__BRIEF__
Set it all down exactly, every record and every line.

□ □ □ □
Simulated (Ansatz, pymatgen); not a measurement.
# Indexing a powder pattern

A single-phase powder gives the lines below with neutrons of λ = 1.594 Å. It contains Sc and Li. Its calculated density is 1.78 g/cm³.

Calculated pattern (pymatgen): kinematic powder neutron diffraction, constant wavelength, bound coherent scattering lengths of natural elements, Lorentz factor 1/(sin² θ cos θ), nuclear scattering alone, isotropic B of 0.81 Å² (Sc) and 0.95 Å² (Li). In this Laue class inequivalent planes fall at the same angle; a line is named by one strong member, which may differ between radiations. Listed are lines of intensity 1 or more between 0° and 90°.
□ □ □ □

__TASK RESPONSE__
Simulated (Ansatz, pymatgen); not a measurement.
# Indexing a powder pattern

A single-phase powder gives the lines below with neutrons of λ = 1.594 Å. It contains Sc and Li. Its calculated density is 1.78 g/cm³.

Calculated pattern (pymatgen): kinematic powder neutron diffraction, constant wavelength, bound coherent scattering lengths of natural elements, Lorentz factor 1/(sin² θ cos θ), nuclear scattering alone, isotropic B of 0.81 Å² (Sc) and 0.95 Å² (Li). In this Laue class inequivalent planes fall at the same angle; a line is named by one strong member, which may differ between radiations. Listed are lines of intensity 1 or more between 0° and 90°.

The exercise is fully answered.